» MATERIAL SUPPLIED:
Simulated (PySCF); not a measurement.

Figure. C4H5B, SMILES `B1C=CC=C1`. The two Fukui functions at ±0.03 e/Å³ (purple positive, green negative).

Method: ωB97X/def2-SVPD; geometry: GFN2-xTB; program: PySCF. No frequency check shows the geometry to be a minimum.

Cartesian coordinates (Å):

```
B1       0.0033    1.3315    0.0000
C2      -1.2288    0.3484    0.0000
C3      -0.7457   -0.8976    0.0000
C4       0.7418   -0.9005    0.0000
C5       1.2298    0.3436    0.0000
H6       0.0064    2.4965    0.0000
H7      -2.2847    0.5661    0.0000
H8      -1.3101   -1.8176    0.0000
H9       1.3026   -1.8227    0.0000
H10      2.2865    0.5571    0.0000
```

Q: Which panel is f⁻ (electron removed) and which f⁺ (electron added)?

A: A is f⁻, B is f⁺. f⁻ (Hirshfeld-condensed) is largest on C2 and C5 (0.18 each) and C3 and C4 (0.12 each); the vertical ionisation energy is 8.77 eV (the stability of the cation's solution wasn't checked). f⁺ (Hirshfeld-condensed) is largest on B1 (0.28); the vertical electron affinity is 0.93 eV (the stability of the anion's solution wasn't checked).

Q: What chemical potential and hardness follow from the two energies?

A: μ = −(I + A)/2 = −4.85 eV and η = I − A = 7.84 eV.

» REQUIRED ACTION: Output exactly the leading lines of the data, up to and including the line marked by "Q: Which panel".

» SOLUTION:
Simulated (PySCF); not a measurement.

Figure. C4H5B, SMILES `B1C=CC=C1`. The two Fukui functions at ±0.03 e/Å³ (purple positive, green negative).

Method: ωB97X/def2-SVPD; geometry: GFN2-xTB; program: PySCF. No frequency check shows the geometry to be a minimum.

Cartesian coordinates (Å):

```
B1       0.0033    1.3315    0.0000
C2      -1.2288    0.3484    0.0000
C3      -0.7457   -0.8976    0.0000
C4       0.7418   -0.9005    0.0000
C5       1.2298    0.3436    0.0000
H6       0.0064    2.4965    0.0000
H7      -2.2847    0.5661    0.0000
H8      -1.3101   -1.8176    0.0000
H9       1.3026   -1.8227    0.0000
H10      2.2865    0.5571    0.0000
```

Q: Which panel is f⁻ (electron removed) and which f⁺ (electron added)?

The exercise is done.